▸ AVAILABLE DATA:
■ ■ ■

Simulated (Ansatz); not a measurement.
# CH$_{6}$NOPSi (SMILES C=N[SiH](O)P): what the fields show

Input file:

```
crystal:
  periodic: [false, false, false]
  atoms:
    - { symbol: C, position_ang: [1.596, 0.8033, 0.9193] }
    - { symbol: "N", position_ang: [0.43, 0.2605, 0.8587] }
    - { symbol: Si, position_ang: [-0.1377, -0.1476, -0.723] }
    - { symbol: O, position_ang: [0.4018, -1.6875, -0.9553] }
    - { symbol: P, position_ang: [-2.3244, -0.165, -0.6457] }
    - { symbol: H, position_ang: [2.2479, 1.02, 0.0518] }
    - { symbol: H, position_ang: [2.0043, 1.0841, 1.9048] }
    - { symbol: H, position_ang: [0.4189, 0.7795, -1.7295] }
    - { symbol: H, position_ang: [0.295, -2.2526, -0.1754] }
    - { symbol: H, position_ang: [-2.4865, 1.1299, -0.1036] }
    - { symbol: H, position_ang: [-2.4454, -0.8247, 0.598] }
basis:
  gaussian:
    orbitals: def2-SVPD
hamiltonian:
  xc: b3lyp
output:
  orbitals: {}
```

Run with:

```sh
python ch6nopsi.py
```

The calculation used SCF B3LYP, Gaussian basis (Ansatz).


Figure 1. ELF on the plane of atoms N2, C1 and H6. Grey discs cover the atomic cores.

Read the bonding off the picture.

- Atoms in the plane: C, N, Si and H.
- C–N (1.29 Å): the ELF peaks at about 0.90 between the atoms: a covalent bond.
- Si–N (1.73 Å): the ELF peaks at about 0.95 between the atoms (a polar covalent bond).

■ ■ ■

▸ REQUIREMENT:
Line by line, retype the records with no changes.

▸ RESULT:
Simulated (Ansatz); not a measurement.
# CH$_{6}$NOPSi (SMILES C=N[SiH](O)P): what the fields show

Input file:

```
crystal:
  periodic: [false, false, false]
  atoms:
    - { symbol: C, position_ang: [1.596, 0.8033, 0.9193] }
    - { symbol: "N", position_ang: [0.43, 0.2605, 0.8587] }
    - { symbol: Si, position_ang: [-0.1377, -0.1476, -0.723] }
    - { symbol: O, position_ang: [0.4018, -1.6875, -0.9553] }
    - { symbol: P, position_ang: [-2.3244, -0.165, -0.6457] }
    - { symbol: H, position_ang: [2.2479, 1.02, 0.0518] }
    - { symbol: H, position_ang: [2.0043, 1.0841, 1.9048] }
    - { symbol: H, position_ang: [0.4189, 0.7795, -1.7295] }
    - { symbol: H, position_ang: [0.295, -2.2526, -0.1754] }
    - { symbol: H, position_ang: [-2.4865, 1.1299, -0.1036] }
    - { symbol: H, position_ang: [-2.4454, -0.8247, 0.598] }
basis:
  gaussian:
    orbitals: def2-SVPD
hamiltonian:
  xc: b3lyp
output:
  orbitals: {}
```

Run with:

```sh
python ch6nopsi.py
```

The calculation used SCF B3LYP, Gaussian basis (Ansatz).


Figure 1. ELF on the plane of atoms N2, C1 and H6. Grey discs cover the atomic cores.

Read the bonding off the picture.

- Atoms in the plane: C, N, Si and H.
- C–N (1.29 Å): the ELF peaks at about 0.90 between the atoms: a covalent bond.
- Si–N (1.73 Å): the ELF peaks at about 0.95 between the atoms (a polar covalent bond).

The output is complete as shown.